▶ [Brief]
Only one stretch of the data below is wanted: the lines from the one with "Program: CP2K 2026.2." through the one with "This is a report", repeated exactly.

▶ [Data supplied]
++++++++
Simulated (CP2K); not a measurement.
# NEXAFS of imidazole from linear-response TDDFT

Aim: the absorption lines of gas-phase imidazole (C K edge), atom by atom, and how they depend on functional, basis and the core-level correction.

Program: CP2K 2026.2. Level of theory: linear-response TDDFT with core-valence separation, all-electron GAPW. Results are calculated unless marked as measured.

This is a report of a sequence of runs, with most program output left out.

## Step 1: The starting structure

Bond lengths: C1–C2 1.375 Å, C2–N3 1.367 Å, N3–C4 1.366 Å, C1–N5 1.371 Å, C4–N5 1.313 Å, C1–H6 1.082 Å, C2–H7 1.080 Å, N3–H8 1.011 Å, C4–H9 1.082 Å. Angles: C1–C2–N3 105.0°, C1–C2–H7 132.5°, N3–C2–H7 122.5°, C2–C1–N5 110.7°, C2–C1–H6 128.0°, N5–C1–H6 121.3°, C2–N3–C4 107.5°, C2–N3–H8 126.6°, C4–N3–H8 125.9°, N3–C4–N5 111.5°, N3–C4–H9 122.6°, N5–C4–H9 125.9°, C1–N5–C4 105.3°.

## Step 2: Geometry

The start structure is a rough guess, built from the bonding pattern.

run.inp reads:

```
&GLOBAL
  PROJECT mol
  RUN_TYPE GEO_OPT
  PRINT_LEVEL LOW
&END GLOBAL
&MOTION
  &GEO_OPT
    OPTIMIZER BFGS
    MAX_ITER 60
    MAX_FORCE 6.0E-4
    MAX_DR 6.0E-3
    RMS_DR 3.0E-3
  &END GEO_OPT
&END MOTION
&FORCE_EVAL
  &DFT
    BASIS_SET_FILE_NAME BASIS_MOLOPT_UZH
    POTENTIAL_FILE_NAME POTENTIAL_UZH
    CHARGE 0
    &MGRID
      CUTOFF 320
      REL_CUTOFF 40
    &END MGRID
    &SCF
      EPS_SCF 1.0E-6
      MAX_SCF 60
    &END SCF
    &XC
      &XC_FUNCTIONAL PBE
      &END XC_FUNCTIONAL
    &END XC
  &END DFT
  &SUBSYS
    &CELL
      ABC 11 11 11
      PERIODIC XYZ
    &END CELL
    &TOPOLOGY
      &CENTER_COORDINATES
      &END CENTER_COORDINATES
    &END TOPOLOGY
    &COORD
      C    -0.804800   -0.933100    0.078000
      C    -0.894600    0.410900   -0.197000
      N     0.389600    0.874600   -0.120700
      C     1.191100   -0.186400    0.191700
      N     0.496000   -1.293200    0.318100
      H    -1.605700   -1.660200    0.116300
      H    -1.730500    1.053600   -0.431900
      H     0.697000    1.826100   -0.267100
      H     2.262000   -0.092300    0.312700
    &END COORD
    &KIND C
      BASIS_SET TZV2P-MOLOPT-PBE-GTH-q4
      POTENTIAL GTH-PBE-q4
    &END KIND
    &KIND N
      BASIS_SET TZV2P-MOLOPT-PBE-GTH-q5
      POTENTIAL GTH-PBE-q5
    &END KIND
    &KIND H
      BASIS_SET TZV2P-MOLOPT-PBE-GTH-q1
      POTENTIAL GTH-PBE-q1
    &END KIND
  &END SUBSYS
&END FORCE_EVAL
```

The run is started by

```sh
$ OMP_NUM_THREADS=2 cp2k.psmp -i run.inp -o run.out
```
++++++++

▶ [Your solution]
Program: CP2K 2026.2. Level of theory: linear-response TDDFT with core-valence separation, all-electron GAPW. Results are calculated unless marked as measured.

This is a report of a sequence of runs, with most program output left out.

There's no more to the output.